◆ ◆ ◆ ◆
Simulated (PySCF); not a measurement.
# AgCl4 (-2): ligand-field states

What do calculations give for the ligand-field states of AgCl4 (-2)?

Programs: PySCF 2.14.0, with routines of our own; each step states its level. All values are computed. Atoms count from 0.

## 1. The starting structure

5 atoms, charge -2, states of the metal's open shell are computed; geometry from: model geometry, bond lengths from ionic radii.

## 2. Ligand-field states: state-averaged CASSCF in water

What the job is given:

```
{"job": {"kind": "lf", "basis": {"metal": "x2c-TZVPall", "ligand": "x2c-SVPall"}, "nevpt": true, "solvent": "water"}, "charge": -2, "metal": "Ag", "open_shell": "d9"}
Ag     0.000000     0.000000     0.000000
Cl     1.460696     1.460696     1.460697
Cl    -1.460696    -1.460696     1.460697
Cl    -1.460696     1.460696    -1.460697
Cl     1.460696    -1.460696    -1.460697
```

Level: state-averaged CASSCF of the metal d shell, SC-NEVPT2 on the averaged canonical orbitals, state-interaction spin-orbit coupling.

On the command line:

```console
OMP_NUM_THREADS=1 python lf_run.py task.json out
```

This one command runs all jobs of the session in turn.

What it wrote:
◆ ◆ ◆ ◆

Required action
The answer should be an exact copy of the lines from the first line of the data through the line with "## 1. The starting structure" and should contain nothing else.

Your response
Simulated (PySCF); not a measurement.
# AgCl4 (-2): ligand-field states

What do calculations give for the ligand-field states of AgCl4 (-2)?

Programs: PySCF 2.14.0, with routines of our own; each step states its level. All values are computed. Atoms count from 0.

## 1. The starting structure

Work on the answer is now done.